_RECORDED INFORMATION_
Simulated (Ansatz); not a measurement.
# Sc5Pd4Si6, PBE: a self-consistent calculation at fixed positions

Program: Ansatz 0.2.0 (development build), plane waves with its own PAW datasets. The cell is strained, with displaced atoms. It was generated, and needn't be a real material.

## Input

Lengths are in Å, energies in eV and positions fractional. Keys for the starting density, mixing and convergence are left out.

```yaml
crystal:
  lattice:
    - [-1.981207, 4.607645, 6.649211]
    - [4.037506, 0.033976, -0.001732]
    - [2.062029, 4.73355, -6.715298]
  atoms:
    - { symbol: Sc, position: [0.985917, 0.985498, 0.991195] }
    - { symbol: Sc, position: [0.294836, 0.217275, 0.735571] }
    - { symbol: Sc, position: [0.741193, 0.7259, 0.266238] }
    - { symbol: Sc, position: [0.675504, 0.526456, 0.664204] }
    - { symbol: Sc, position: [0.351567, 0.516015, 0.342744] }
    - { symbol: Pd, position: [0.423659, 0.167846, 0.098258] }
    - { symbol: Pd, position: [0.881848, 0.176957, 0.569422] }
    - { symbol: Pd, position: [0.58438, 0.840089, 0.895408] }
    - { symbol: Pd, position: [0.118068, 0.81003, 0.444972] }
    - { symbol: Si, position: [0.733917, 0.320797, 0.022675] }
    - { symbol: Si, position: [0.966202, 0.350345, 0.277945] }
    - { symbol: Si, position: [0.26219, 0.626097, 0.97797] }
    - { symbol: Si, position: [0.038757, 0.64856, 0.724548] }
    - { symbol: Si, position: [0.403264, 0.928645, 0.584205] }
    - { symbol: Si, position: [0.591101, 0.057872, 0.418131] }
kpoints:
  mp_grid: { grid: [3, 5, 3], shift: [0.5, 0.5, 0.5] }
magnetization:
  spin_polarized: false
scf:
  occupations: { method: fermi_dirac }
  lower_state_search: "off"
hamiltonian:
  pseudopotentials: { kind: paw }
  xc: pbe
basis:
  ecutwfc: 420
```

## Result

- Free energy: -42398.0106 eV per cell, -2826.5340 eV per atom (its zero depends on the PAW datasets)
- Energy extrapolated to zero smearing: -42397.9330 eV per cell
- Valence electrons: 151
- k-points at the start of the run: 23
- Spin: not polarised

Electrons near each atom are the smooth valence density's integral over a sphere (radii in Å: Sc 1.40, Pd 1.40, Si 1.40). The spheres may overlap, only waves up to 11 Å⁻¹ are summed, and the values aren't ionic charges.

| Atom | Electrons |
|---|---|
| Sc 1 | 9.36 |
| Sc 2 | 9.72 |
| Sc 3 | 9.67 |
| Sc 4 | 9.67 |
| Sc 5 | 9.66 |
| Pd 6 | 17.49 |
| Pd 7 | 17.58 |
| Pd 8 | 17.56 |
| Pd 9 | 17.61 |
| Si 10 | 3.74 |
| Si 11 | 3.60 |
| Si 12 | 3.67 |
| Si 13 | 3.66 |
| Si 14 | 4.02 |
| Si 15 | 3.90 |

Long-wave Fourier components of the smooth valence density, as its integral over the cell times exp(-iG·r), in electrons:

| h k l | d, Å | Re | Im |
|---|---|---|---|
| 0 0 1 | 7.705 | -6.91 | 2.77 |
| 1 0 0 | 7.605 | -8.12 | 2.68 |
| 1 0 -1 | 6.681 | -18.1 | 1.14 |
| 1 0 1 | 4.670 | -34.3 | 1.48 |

_WORK ITEM_
Everything above from the line with "Sc 4 | 9.67 |" to the line with "15 | 3.90 |", both included, must be repeated exactly, and nothing outside that range.

_RESULT_
| Sc 4 | 9.67 |
| Sc 5 | 9.66 |
| Pd 6 | 17.49 |
| Pd 7 | 17.58 |
| Pd 8 | 17.56 |
| Pd 9 | 17.61 |
| Si 10 | 3.74 |
| Si 11 | 3.60 |
| Si 12 | 3.67 |
| Si 13 | 3.66 |
| Si 14 | 4.02 |
| Si 15 | 3.90 |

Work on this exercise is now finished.